Segment Start: ENTRIES SUPPLIED

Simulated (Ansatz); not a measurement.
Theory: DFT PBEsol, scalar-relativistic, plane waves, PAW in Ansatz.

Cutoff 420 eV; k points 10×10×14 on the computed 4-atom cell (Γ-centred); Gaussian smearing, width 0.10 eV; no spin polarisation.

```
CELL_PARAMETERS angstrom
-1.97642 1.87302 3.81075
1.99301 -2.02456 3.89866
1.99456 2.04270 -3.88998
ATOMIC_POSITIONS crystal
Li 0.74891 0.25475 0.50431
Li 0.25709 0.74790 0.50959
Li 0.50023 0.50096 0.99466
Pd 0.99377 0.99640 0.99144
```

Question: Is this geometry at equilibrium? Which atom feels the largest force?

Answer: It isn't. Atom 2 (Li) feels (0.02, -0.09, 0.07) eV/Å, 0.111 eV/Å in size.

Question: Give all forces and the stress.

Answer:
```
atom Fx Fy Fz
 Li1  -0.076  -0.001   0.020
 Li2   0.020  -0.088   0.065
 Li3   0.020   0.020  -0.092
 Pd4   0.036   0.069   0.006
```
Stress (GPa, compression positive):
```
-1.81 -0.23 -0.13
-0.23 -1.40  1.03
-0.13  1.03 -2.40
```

Segment End: ENTRIES SUPPLIED

§ WORK ITEM: Set all the entries above down again exactly.

§ EXERCISE RESULT:
Simulated (Ansatz); not a measurement.
Theory: DFT PBEsol, scalar-relativistic, plane waves, PAW in Ansatz.

Cutoff 420 eV; k points 10×10×14 on the computed 4-atom cell (Γ-centred); Gaussian smearing, width 0.10 eV; no spin polarisation.

```
CELL_PARAMETERS angstrom
-1.97642 1.87302 3.81075
1.99301 -2.02456 3.89866
1.99456 2.04270 -3.88998
ATOMIC_POSITIONS crystal
Li 0.74891 0.25475 0.50431
Li 0.25709 0.74790 0.50959
Li 0.50023 0.50096 0.99466
Pd 0.99377 0.99640 0.99144
```

Question: Is this geometry at equilibrium? Which atom feels the largest force?

Answer: It isn't. Atom 2 (Li) feels (0.02, -0.09, 0.07) eV/Å, 0.111 eV/Å in size.

Question: Give all forces and the stress.

Answer:
```
atom Fx Fy Fz
 Li1  -0.076  -0.001   0.020
 Li2   0.020  -0.088   0.065
 Li3   0.020   0.020  -0.092
 Pd4   0.036   0.069   0.006
```
Stress (GPa, compression positive):
```
-1.81 -0.23 -0.13
-0.23 -1.40  1.03
-0.13  1.03 -2.40
```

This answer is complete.